Your task is to print all of the data word for word.

-- -- --
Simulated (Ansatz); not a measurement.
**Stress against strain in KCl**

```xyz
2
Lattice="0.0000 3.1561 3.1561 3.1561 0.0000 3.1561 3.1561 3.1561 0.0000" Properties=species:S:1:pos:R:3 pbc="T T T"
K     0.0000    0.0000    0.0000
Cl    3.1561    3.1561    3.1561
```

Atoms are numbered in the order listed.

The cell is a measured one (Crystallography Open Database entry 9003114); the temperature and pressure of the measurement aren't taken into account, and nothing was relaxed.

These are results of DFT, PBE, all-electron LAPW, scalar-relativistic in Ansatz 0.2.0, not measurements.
-- -- --

ANSWER BOX:
Simulated (Ansatz); not a measurement.
**Stress against strain in KCl**

```xyz
2
Lattice="0.0000 3.1561 3.1561 3.1561 0.0000 3.1561 3.1561 3.1561 0.0000" Properties=species:S:1:pos:R:3 pbc="T T T"
K     0.0000    0.0000    0.0000
Cl    3.1561    3.1561    3.1561
```

Atoms are numbered in the order listed.

The cell is a measured one (Crystallography Open Database entry 9003114); the temperature and pressure of the measurement aren't taken into account, and nothing was relaxed.

These are results of DFT, PBE, all-electron LAPW, scalar-relativistic in Ansatz 0.2.0, not measurements.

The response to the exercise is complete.